▶ _Work task_:
Below are the entries to work from; restate word for word the portion that opens with the line containing "CH₄BBrO, SMILES COBBr." and closes with the line containing "How does the", keeping both.

▶ _Input data_:
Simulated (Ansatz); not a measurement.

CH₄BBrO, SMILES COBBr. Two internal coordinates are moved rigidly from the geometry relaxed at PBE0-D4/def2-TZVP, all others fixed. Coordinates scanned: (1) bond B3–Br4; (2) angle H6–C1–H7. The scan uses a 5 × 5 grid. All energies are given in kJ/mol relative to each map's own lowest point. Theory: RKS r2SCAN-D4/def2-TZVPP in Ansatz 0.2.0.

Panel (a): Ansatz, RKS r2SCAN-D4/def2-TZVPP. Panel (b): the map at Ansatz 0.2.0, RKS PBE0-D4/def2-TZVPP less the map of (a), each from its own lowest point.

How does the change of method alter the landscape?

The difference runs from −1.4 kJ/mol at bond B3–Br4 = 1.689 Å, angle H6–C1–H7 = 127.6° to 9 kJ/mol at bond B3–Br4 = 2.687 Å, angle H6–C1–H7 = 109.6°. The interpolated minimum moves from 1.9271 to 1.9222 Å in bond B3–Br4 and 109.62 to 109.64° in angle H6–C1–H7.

▶ _Response box_:
CH₄BBrO, SMILES COBBr. Two internal coordinates are moved rigidly from the geometry relaxed at PBE0-D4/def2-TZVP, all others fixed. Coordinates scanned: (1) bond B3–Br4; (2) angle H6–C1–H7. The scan uses a 5 × 5 grid. All energies are given in kJ/mol relative to each map's own lowest point. Theory: RKS r2SCAN-D4/def2-TZVPP in Ansatz 0.2.0.

Panel (a): Ansatz, RKS r2SCAN-D4/def2-TZVPP. Panel (b): the map at Ansatz 0.2.0, RKS PBE0-D4/def2-TZVPP less the map of (a), each from its own lowest point.

How does the change of method alter the landscape?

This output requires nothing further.